* * * * *

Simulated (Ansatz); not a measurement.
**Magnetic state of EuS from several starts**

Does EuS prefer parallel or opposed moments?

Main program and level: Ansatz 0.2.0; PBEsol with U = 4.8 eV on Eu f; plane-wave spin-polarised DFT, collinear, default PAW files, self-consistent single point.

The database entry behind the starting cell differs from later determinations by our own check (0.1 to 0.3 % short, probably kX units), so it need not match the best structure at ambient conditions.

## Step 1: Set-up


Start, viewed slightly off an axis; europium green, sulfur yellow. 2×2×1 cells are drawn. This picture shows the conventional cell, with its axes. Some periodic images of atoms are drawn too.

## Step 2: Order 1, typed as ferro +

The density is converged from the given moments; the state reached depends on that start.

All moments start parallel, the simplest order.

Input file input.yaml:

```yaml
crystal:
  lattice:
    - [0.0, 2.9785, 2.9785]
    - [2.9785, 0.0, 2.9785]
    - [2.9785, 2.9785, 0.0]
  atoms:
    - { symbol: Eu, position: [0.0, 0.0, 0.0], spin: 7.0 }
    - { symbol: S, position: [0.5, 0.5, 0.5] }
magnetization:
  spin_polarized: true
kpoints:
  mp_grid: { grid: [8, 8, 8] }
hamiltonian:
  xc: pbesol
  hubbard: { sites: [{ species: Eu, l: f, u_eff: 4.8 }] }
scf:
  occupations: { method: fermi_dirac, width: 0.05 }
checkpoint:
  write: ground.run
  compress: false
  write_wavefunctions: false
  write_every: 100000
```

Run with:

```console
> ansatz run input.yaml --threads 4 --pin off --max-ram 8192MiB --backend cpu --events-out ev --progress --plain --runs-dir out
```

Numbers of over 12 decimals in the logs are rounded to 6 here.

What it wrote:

* * * * *

• _ASSIGNMENT_: In the entries above, find the line with "The database entry" and the line with "## Step 1: Set-up", then set down exactly those two and every line between them, nothing else.

• _TASK RESPONSE_:
The database entry behind the starting cell differs from later determinations by our own check (0.1 to 0.3 % short, probably kX units), so it need not match the best structure at ambient conditions.

## Step 1: Set-up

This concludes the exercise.